>>

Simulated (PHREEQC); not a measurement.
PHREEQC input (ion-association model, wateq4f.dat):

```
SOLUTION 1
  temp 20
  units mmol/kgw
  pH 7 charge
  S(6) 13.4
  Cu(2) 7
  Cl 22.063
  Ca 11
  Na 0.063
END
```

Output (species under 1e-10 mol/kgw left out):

<<

ASSIGNED TASK: Retype each record, matching it exactly.

ANSWER BOX:
Simulated (PHREEQC); not a measurement.
PHREEQC input (ion-association model, wateq4f.dat):

```
SOLUTION 1
  temp 20
  units mmol/kgw
  pH 7 charge
  S(6) 13.4
  Cu(2) 7
  Cl 22.063
  Ca 11
  Na 0.063
END
```

Output (species under 1e-10 mol/kgw left out):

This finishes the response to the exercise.